__Dataset entries__.
——

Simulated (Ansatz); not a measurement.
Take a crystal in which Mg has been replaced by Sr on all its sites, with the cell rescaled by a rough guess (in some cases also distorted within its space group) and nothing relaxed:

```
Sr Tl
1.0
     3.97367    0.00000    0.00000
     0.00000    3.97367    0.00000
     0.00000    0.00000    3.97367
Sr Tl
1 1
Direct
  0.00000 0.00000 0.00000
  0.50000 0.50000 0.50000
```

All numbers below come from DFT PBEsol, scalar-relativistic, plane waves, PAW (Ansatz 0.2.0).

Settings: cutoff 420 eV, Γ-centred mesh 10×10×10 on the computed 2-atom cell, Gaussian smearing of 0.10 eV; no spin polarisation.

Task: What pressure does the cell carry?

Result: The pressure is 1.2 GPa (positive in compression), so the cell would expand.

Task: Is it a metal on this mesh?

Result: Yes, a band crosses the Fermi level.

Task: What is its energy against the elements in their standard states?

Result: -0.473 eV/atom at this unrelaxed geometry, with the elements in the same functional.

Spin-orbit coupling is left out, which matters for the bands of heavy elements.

——

__Activity__.
Repeat, character for character, the lines of the material above from the line with "Take a crystal" through the line with "Result: -0.473 eV/atom".

__Exercise answer__.
Take a crystal in which Mg has been replaced by Sr on all its sites, with the cell rescaled by a rough guess (in some cases also distorted within its space group) and nothing relaxed:

```
Sr Tl
1.0
     3.97367    0.00000    0.00000
     0.00000    3.97367    0.00000
     0.00000    0.00000    3.97367
Sr Tl
1 1
Direct
  0.00000 0.00000 0.00000
  0.50000 0.50000 0.50000
```

All numbers below come from DFT PBEsol, scalar-relativistic, plane waves, PAW (Ansatz 0.2.0).

Settings: cutoff 420 eV, Γ-centred mesh 10×10×10 on the computed 2-atom cell, Gaussian smearing of 0.10 eV; no spin polarisation.

Task: What pressure does the cell carry?

Result: The pressure is 1.2 GPa (positive in compression), so the cell would expand.

Task: Is it a metal on this mesh?

Result: Yes, a band crosses the Fermi level.

Task: What is its energy against the elements in their standard states?

Result: -0.473 eV/atom at this unrelaxed geometry, with the elements in the same functional.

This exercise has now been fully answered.